> **Task item**: An exact copy of every record is needed.

--- Dataset extract Enclosed Below ---

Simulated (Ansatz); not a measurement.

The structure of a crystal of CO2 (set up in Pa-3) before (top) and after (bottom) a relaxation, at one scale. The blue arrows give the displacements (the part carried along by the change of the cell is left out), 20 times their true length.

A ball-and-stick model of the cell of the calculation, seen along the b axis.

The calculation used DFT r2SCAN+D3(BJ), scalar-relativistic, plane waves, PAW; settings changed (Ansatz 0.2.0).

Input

--- End of Enclosed Dataset extract ---

> **Solution**:
Simulated (Ansatz); not a measurement.

The structure of a crystal of CO2 (set up in Pa-3) before (top) and after (bottom) a relaxation, at one scale. The blue arrows give the displacements (the part carried along by the change of the cell is left out), 20 times their true length.

A ball-and-stick model of the cell of the calculation, seen along the b axis.

The calculation used DFT r2SCAN+D3(BJ), scalar-relativistic, plane waves, PAW; settings changed (Ansatz 0.2.0).

Input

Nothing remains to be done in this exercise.